— THE DATA —
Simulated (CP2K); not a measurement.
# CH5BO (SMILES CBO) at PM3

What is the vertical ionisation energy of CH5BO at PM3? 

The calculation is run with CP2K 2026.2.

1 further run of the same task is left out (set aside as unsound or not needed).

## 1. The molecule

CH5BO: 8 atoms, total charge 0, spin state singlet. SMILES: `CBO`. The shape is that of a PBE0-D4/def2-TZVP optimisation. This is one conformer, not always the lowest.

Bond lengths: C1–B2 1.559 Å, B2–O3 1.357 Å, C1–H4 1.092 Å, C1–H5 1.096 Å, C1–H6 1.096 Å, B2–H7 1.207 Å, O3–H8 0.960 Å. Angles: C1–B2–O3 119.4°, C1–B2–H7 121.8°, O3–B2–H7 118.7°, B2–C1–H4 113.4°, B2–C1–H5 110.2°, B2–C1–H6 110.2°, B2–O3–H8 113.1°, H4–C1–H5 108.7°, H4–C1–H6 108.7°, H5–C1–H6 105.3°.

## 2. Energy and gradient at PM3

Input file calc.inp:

— ASSIGNED TASK —
Only the lines from the first line of the records through the line containing "## 2. Energy and gradient at PM3" should be repeated, exactly as they appear.

— YOUR RESPONSE —
Simulated (CP2K); not a measurement.
# CH5BO (SMILES CBO) at PM3

What is the vertical ionisation energy of CH5BO at PM3? 

The calculation is run with CP2K 2026.2.

1 further run of the same task is left out (set aside as unsound or not needed).

## 1. The molecule

CH5BO: 8 atoms, total charge 0, spin state singlet. SMILES: `CBO`. The shape is that of a PBE0-D4/def2-TZVP optimisation. This is one conformer, not always the lowest.

Bond lengths: C1–B2 1.559 Å, B2–O3 1.357 Å, C1–H4 1.092 Å, C1–H5 1.096 Å, C1–H6 1.096 Å, B2–H7 1.207 Å, O3–H8 0.960 Å. Angles: C1–B2–O3 119.4°, C1–B2–H7 121.8°, O3–B2–H7 118.7°, B2–C1–H4 113.4°, B2–C1–H5 110.2°, B2–C1–H6 110.2°, B2–O3–H8 113.1°, H4–C1–H5 108.7°, H4–C1–H6 108.7°, H5–C1–H6 105.3°.

## 2. Energy and gradient at PM3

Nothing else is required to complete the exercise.